Return every line from the one with "with C1–C2–C4–N5 179°" through the one with "Result: G (3605", inclusive, exactly as it appears below.

-- INPUT DATA follows --

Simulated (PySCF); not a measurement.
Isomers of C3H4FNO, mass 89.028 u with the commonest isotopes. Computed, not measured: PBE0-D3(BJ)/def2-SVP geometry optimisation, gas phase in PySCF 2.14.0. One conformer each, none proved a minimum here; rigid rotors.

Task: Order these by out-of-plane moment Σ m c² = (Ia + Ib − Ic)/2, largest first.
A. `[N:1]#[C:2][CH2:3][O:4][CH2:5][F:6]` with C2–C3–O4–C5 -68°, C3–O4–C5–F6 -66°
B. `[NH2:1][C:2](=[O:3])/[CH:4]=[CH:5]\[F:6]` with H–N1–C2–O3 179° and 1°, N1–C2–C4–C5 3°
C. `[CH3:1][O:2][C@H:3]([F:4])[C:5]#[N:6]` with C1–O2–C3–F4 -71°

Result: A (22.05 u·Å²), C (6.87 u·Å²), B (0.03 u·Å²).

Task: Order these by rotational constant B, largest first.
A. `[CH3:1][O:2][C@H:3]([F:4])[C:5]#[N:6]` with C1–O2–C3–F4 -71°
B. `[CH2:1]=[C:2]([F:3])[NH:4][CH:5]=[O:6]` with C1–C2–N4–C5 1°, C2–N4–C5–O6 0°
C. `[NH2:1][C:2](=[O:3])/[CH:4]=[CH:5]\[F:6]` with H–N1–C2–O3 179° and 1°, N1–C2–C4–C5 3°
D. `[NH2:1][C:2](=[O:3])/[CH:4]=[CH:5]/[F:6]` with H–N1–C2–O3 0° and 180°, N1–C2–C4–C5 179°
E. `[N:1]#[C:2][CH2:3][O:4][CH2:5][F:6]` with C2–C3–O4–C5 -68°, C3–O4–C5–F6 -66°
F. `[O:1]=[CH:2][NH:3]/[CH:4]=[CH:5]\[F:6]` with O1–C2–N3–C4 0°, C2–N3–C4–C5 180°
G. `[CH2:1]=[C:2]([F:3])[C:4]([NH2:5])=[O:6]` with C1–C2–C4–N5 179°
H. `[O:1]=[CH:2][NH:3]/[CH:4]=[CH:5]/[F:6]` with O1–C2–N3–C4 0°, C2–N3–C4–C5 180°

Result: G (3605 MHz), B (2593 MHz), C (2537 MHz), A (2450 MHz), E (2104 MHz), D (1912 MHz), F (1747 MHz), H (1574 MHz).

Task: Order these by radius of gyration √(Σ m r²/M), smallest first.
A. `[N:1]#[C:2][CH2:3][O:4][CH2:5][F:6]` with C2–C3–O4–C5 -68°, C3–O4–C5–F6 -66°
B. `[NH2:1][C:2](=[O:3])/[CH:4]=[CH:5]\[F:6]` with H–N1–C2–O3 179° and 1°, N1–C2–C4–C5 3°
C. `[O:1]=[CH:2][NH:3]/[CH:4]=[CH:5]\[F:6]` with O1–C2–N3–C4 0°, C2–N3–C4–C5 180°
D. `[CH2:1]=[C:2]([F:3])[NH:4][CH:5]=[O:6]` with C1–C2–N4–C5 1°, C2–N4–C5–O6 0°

-- INPUT DATA concluded --

▶ **ANSWER SECTION**
G. `[CH2:1]=[C:2]([F:3])[C:4]([NH2:5])=[O:6]` with C1–C2–C4–N5 179°
H. `[O:1]=[CH:2][NH:3]/[CH:4]=[CH:5]/[F:6]` with O1–C2–N3–C4 0°, C2–N3–C4–C5 180°

Result: G (3605 MHz), B (2593 MHz), C (2537 MHz), A (2450 MHz), E (2104 MHz), D (1912 MHz), F (1747 MHz), H (1574 MHz).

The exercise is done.